Requirement »
Beginning with the first line of the data below, set down each line exactly through the line that contains "- Spin: not polarised".

Material provided »
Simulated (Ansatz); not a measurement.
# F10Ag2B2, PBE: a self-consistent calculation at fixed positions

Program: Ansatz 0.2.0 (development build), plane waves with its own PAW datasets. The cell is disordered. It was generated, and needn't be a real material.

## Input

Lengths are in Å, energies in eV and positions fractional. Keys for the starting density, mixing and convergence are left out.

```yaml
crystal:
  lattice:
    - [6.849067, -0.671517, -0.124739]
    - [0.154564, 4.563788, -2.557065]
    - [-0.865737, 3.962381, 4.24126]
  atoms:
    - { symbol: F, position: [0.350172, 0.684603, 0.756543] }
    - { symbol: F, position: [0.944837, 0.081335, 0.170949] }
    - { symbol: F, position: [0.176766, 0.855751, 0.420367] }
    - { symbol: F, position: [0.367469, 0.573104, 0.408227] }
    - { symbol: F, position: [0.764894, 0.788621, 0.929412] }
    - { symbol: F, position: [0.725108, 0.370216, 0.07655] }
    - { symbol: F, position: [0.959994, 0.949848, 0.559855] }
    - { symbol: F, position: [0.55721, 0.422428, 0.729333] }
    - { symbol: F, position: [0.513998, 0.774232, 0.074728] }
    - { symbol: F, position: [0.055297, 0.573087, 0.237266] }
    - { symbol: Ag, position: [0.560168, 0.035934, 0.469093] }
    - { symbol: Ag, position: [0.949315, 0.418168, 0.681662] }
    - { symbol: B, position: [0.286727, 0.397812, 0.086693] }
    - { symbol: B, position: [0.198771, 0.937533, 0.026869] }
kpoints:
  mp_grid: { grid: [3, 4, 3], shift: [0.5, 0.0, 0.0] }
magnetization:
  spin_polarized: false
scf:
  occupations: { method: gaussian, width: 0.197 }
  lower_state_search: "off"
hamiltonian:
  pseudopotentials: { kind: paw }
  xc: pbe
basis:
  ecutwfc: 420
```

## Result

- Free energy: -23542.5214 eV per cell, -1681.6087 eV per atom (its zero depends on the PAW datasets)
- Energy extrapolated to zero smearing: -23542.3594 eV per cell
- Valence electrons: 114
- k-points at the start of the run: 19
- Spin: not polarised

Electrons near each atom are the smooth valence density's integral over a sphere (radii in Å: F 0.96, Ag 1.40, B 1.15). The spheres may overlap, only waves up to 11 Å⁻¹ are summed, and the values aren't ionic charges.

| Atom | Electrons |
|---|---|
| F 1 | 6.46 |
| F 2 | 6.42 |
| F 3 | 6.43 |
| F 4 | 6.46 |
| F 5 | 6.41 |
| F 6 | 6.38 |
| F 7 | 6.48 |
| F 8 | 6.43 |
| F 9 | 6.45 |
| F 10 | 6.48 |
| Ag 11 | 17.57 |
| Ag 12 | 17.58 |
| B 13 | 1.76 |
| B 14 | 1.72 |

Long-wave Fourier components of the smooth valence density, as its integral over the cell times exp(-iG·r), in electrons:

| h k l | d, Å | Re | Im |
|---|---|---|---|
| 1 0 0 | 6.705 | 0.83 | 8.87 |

Problem solution »
Simulated (Ansatz); not a measurement.
# F10Ag2B2, PBE: a self-consistent calculation at fixed positions

Program: Ansatz 0.2.0 (development build), plane waves with its own PAW datasets. The cell is disordered. It was generated, and needn't be a real material.

## Input

Lengths are in Å, energies in eV and positions fractional. Keys for the starting density, mixing and convergence are left out.

```yaml
crystal:
  lattice:
    - [6.849067, -0.671517, -0.124739]
    - [0.154564, 4.563788, -2.557065]
    - [-0.865737, 3.962381, 4.24126]
  atoms:
    - { symbol: F, position: [0.350172, 0.684603, 0.756543] }
    - { symbol: F, position: [0.944837, 0.081335, 0.170949] }
    - { symbol: F, position: [0.176766, 0.855751, 0.420367] }
    - { symbol: F, position: [0.367469, 0.573104, 0.408227] }
    - { symbol: F, position: [0.764894, 0.788621, 0.929412] }
    - { symbol: F, position: [0.725108, 0.370216, 0.07655] }
    - { symbol: F, position: [0.959994, 0.949848, 0.559855] }
    - { symbol: F, position: [0.55721, 0.422428, 0.729333] }
    - { symbol: F, position: [0.513998, 0.774232, 0.074728] }
    - { symbol: F, position: [0.055297, 0.573087, 0.237266] }
    - { symbol: Ag, position: [0.560168, 0.035934, 0.469093] }
    - { symbol: Ag, position: [0.949315, 0.418168, 0.681662] }
    - { symbol: B, position: [0.286727, 0.397812, 0.086693] }
    - { symbol: B, position: [0.198771, 0.937533, 0.026869] }
kpoints:
  mp_grid: { grid: [3, 4, 3], shift: [0.5, 0.0, 0.0] }
magnetization:
  spin_polarized: false
scf:
  occupations: { method: gaussian, width: 0.197 }
  lower_state_search: "off"
hamiltonian:
  pseudopotentials: { kind: paw }
  xc: pbe
basis:
  ecutwfc: 420
```

## Result

- Free energy: -23542.5214 eV per cell, -1681.6087 eV per atom (its zero depends on the PAW datasets)
- Energy extrapolated to zero smearing: -23542.3594 eV per cell
- Valence electrons: 114
- k-points at the start of the run: 19
- Spin: not polarised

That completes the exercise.